- DATA FOR ANALYSIS:
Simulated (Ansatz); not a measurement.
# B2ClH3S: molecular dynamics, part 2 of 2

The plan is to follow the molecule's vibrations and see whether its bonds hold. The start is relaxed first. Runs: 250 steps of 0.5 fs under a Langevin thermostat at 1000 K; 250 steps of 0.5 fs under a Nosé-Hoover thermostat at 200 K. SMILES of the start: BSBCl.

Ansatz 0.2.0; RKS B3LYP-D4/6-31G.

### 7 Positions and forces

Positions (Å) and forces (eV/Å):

- WORK ORDER: Keeping every word and mark as it is, print the entries above.

- ANSWER SPACE:
Simulated (Ansatz); not a measurement.
# B2ClH3S: molecular dynamics, part 2 of 2

The plan is to follow the molecule's vibrations and see whether its bonds hold. The start is relaxed first. Runs: 250 steps of 0.5 fs under a Langevin thermostat at 1000 K; 250 steps of 0.5 fs under a Nosé-Hoover thermostat at 200 K. SMILES of the start: BSBCl.

Ansatz 0.2.0; RKS B3LYP-D4/6-31G.

### 7 Positions and forces

Positions (Å) and forces (eV/Å):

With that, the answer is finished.